**Dataset excerpts:**
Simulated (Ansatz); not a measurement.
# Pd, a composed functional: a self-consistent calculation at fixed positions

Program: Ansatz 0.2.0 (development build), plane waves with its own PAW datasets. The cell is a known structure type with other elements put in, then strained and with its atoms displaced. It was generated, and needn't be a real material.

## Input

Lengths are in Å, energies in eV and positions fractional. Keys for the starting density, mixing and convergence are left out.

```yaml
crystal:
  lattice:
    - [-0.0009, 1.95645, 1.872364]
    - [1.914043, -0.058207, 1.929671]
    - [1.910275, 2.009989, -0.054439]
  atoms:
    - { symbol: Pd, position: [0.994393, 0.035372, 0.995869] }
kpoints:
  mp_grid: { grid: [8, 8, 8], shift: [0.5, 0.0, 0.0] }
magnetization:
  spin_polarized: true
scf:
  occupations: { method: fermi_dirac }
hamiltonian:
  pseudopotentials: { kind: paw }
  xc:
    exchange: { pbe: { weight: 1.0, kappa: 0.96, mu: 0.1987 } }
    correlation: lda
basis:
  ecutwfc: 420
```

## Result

**Brief:**
What's needed is every entry, returned word for word.

**Response area:**
Simulated (Ansatz); not a measurement.
# Pd, a composed functional: a self-consistent calculation at fixed positions

Program: Ansatz 0.2.0 (development build), plane waves with its own PAW datasets. The cell is a known structure type with other elements put in, then strained and with its atoms displaced. It was generated, and needn't be a real material.

## Input

Lengths are in Å, energies in eV and positions fractional. Keys for the starting density, mixing and convergence are left out.

```yaml
crystal:
  lattice:
    - [-0.0009, 1.95645, 1.872364]
    - [1.914043, -0.058207, 1.929671]
    - [1.910275, 2.009989, -0.054439]
  atoms:
    - { symbol: Pd, position: [0.994393, 0.035372, 0.995869] }
kpoints:
  mp_grid: { grid: [8, 8, 8], shift: [0.5, 0.0, 0.0] }
magnetization:
  spin_polarized: true
scf:
  occupations: { method: fermi_dirac }
hamiltonian:
  pseudopotentials: { kind: paw }
  xc:
    exchange: { pbe: { weight: 1.0, kappa: 0.96, mu: 0.1987 } }
    correlation: lda
basis:
  ecutwfc: 420
```

## Result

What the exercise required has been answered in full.